__Work task__
In the entries below, find the line with "The job: settings" and print exactly every line from there up to and including the line with "Level: state-averaged CASSCF", with no other lines.

======== Records supplied ========

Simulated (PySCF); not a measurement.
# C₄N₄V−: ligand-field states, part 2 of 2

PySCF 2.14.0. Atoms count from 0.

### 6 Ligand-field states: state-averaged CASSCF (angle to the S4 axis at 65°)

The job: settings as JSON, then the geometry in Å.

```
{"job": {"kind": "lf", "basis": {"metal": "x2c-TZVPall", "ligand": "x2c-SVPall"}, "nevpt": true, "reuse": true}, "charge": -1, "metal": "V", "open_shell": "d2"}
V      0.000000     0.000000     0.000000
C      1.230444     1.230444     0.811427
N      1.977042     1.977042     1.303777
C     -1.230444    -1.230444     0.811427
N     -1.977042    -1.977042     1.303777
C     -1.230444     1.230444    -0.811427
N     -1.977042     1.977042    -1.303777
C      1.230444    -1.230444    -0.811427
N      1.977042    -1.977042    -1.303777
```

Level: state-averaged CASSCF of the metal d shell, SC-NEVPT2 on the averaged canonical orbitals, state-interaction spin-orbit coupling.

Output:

========

__Answer space__
The job: settings as JSON, then the geometry in Å.

```
{"job": {"kind": "lf", "basis": {"metal": "x2c-TZVPall", "ligand": "x2c-SVPall"}, "nevpt": true, "reuse": true}, "charge": -1, "metal": "V", "open_shell": "d2"}
V      0.000000     0.000000     0.000000
C      1.230444     1.230444     0.811427
N      1.977042     1.977042     1.303777
C     -1.230444    -1.230444     0.811427
N     -1.977042    -1.977042     1.303777
C     -1.230444     1.230444    -0.811427
N     -1.977042     1.977042    -1.303777
C      1.230444    -1.230444    -0.811427
N      1.977042    -1.977042    -1.303777
```

Level: state-averaged CASSCF of the metal d shell, SC-NEVPT2 on the averaged canonical orbitals, state-interaction spin-orbit coupling.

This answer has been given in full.